[Listed entries]:
▬▬▬▬▬▬▬▬▬▬
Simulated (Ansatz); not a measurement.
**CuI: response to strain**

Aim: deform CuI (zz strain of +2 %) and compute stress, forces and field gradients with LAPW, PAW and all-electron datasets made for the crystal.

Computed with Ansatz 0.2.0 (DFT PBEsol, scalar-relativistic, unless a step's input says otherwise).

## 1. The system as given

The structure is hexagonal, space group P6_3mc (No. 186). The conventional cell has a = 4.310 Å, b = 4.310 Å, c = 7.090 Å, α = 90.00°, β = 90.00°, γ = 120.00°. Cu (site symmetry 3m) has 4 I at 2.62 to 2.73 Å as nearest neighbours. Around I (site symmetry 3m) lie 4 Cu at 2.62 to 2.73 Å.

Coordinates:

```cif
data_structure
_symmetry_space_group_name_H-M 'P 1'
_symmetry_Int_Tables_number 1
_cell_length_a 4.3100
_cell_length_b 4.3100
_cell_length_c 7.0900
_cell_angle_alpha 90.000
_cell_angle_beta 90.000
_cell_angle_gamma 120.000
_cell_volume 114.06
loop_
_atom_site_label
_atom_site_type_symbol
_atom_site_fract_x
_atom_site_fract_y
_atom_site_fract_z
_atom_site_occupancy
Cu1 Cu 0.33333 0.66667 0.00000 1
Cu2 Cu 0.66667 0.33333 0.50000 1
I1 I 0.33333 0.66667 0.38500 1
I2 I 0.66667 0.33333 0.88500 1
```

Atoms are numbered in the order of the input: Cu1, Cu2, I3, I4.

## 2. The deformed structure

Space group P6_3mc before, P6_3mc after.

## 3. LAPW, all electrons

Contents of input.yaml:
▬▬▬▬▬▬▬▬▬▬

[Task item]: Quote exactly the opening line of the material above and every line after it, up to and including the line that contains "## 1. The system as given".

[Answer section]:
Simulated (Ansatz); not a measurement.
**CuI: response to strain**

Aim: deform CuI (zz strain of +2 %) and compute stress, forces and field gradients with LAPW, PAW and all-electron datasets made for the crystal.

Computed with Ansatz 0.2.0 (DFT PBEsol, scalar-relativistic, unless a step's input says otherwise).

## 1. The system as given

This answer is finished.